** Work request **
Only one stretch of the data below is wanted: the lines from the one with "B) TaP, I4_1md (Ta on 4a, P on 4a)" through the one with "C) Ta2O5, Pmmm (Pearson symbol oP7)", repeated exactly.

** Records shown **
════════

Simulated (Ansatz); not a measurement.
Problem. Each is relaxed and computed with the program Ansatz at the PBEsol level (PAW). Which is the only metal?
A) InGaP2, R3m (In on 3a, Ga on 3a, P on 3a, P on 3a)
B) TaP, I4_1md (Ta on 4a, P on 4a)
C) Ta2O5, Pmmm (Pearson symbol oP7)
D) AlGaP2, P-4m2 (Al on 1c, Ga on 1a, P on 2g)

════════

** Answer box **
B) TaP, I4_1md (Ta on 4a, P on 4a)
C) Ta2O5, Pmmm (Pearson symbol oP7)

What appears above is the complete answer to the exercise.